ASSIGNED TASK: Write the records out again, keeping each line exactly as it is.

INFORMATION PROVIDED:
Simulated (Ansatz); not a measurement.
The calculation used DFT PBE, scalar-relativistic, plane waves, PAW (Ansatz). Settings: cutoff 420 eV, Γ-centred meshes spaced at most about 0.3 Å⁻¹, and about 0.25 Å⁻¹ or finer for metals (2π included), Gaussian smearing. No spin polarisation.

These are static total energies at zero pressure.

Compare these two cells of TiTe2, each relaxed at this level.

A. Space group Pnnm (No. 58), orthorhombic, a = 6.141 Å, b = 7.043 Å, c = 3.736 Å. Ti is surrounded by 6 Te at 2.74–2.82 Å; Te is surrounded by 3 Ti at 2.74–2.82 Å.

EXERCISE SOLUTION:
Simulated (Ansatz); not a measurement.
The calculation used DFT PBE, scalar-relativistic, plane waves, PAW (Ansatz). Settings: cutoff 420 eV, Γ-centred meshes spaced at most about 0.3 Å⁻¹, and about 0.25 Å⁻¹ or finer for metals (2π included), Gaussian smearing. No spin polarisation.

These are static total energies at zero pressure.

Compare these two cells of TiTe2, each relaxed at this level.

A. Space group Pnnm (No. 58), orthorhombic, a = 6.141 Å, b = 7.043 Å, c = 3.736 Å. Ti is surrounded by 6 Te at 2.74–2.82 Å; Te is surrounded by 3 Ti at 2.74–2.82 Å.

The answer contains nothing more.